• THE DATA:
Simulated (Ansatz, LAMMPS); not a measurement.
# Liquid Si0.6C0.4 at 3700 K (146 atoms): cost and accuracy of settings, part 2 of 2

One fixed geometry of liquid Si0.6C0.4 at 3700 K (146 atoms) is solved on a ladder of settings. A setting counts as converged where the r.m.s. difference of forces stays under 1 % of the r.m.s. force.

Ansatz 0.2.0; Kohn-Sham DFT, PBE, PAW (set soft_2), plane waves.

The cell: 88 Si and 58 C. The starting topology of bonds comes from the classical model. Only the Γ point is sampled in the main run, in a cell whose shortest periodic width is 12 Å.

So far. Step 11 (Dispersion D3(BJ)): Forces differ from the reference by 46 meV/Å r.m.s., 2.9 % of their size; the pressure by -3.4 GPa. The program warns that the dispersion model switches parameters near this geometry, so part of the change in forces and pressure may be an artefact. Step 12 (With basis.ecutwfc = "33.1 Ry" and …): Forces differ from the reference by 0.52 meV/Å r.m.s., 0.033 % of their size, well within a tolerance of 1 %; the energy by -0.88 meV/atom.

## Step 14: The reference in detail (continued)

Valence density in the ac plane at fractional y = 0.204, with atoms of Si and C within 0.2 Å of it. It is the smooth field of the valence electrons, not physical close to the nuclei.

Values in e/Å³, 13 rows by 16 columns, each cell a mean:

• ASSIGNMENT:
One stretch of the lines above is wanted, from the line that contains "One fixed geometry" through the line that contains "Valence density in". Output it exactly.

• SOLUTION:
One fixed geometry of liquid Si0.6C0.4 at 3700 K (146 atoms) is solved on a ladder of settings. A setting counts as converged where the r.m.s. difference of forces stays under 1 % of the r.m.s. force.

Ansatz 0.2.0; Kohn-Sham DFT, PBE, PAW (set soft_2), plane waves.

The cell: 88 Si and 58 C. The starting topology of bonds comes from the classical model. Only the Γ point is sampled in the main run, in a cell whose shortest periodic width is 12 Å.

So far. Step 11 (Dispersion D3(BJ)): Forces differ from the reference by 46 meV/Å r.m.s., 2.9 % of their size; the pressure by -3.4 GPa. The program warns that the dispersion model switches parameters near this geometry, so part of the change in forces and pressure may be an artefact. Step 12 (With basis.ecutwfc = "33.1 Ry" and …): Forces differ from the reference by 0.52 meV/Å r.m.s., 0.033 % of their size, well within a tolerance of 1 %; the energy by -0.88 meV/atom.

## Step 14: The reference in detail (continued)

Valence density in the ac plane at fractional y = 0.204, with atoms of Si and C within 0.2 Å of it. It is the smooth field of the valence electrons, not physical close to the nuclei.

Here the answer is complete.